Data supplied =>
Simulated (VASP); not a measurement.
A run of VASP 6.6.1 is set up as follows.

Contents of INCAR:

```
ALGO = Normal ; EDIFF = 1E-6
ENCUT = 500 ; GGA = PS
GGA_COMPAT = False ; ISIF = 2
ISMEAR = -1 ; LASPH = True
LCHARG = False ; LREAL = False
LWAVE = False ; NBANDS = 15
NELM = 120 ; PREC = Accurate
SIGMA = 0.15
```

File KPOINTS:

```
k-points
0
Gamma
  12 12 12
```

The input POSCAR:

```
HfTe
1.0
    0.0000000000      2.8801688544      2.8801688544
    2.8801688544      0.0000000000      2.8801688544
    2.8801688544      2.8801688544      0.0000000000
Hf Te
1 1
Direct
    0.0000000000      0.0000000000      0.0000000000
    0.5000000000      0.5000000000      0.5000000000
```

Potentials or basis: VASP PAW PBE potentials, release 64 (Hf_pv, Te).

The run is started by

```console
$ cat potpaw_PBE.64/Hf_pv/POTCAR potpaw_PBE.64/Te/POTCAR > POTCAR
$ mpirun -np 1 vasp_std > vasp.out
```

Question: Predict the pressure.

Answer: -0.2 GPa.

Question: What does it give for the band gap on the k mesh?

Requirement => What is needed is a word-for-word restatement of all the data.

Exercise response =>
Simulated (VASP); not a measurement.
A run of VASP 6.6.1 is set up as follows.

Contents of INCAR:

```
ALGO = Normal ; EDIFF = 1E-6
ENCUT = 500 ; GGA = PS
GGA_COMPAT = False ; ISIF = 2
ISMEAR = -1 ; LASPH = True
LCHARG = False ; LREAL = False
LWAVE = False ; NBANDS = 15
NELM = 120 ; PREC = Accurate
SIGMA = 0.15
```

File KPOINTS:

```
k-points
0
Gamma
  12 12 12
```

The input POSCAR:

```
HfTe
1.0
    0.0000000000      2.8801688544      2.8801688544
    2.8801688544      0.0000000000      2.8801688544
    2.8801688544      2.8801688544      0.0000000000
Hf Te
1 1
Direct
    0.0000000000      0.0000000000      0.0000000000
    0.5000000000      0.5000000000      0.5000000000
```

Potentials or basis: VASP PAW PBE potentials, release 64 (Hf_pv, Te).

The run is started by

```console
$ cat potpaw_PBE.64/Hf_pv/POTCAR potpaw_PBE.64/Te/POTCAR > POTCAR
$ mpirun -np 1 vasp_std > vasp.out
```

Question: Predict the pressure.

Answer: -0.2 GPa.

Question: What does it give for the band gap on the k mesh?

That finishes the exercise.